BRIEF >>
Each line below should be restated exactly, with nothing dropped.

== SUPPLIED MATERIAL

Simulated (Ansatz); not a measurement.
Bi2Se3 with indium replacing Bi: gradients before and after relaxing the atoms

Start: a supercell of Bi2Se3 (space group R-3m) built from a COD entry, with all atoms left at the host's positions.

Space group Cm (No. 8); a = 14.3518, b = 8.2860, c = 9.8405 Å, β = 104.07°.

====

TASK OUTPUT >>
Simulated (Ansatz); not a measurement.
Bi2Se3 with indium replacing Bi: gradients before and after relaxing the atoms

Start: a supercell of Bi2Se3 (space group R-3m) built from a COD entry, with all atoms left at the host's positions.

Space group Cm (No. 8); a = 14.3518, b = 8.2860, c = 9.8405 Å, β = 104.07°.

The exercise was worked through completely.